**Material shown**.
Content starts

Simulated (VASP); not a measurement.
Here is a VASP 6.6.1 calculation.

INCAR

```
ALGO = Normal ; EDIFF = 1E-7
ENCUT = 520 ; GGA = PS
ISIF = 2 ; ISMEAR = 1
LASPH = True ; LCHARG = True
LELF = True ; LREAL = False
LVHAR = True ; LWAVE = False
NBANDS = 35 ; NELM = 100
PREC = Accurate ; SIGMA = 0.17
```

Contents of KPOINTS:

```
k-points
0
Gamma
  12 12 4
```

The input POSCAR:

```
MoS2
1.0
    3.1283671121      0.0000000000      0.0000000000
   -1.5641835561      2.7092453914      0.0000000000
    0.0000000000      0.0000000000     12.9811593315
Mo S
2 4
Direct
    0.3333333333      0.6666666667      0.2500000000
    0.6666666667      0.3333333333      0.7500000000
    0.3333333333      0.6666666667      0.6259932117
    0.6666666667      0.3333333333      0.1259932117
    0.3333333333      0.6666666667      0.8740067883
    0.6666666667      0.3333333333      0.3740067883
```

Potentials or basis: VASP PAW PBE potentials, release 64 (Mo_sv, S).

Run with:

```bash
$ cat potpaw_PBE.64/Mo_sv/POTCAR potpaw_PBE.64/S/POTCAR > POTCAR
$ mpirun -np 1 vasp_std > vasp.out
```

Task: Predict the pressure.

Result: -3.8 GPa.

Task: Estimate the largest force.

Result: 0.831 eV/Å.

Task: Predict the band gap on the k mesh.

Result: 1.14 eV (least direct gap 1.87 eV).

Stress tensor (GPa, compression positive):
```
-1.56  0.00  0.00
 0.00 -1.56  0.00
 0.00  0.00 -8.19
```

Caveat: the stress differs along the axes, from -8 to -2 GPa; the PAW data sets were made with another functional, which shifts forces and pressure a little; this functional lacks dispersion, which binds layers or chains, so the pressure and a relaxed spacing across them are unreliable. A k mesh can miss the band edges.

Content ends

**Work request**.
Transcribe, please, every line from the first line of the listing above through the line with "Task: Predict the pressure.". Keep both ends and nothing else.

**Exercise result**.
Simulated (VASP); not a measurement.
Here is a VASP 6.6.1 calculation.

INCAR

```
ALGO = Normal ; EDIFF = 1E-7
ENCUT = 520 ; GGA = PS
ISIF = 2 ; ISMEAR = 1
LASPH = True ; LCHARG = True
LELF = True ; LREAL = False
LVHAR = True ; LWAVE = False
NBANDS = 35 ; NELM = 100
PREC = Accurate ; SIGMA = 0.17
```

Contents of KPOINTS:

```
k-points
0
Gamma
  12 12 4
```

The input POSCAR:

```
MoS2
1.0
    3.1283671121      0.0000000000      0.0000000000
   -1.5641835561      2.7092453914      0.0000000000
    0.0000000000      0.0000000000     12.9811593315
Mo S
2 4
Direct
    0.3333333333      0.6666666667      0.2500000000
    0.6666666667      0.3333333333      0.7500000000
    0.3333333333      0.6666666667      0.6259932117
    0.6666666667      0.3333333333      0.1259932117
    0.3333333333      0.6666666667      0.8740067883
    0.6666666667      0.3333333333      0.3740067883
```

Potentials or basis: VASP PAW PBE potentials, release 64 (Mo_sv, S).

Run with:

```bash
$ cat potpaw_PBE.64/Mo_sv/POTCAR potpaw_PBE.64/S/POTCAR > POTCAR
$ mpirun -np 1 vasp_std > vasp.out
```

Task: Predict the pressure.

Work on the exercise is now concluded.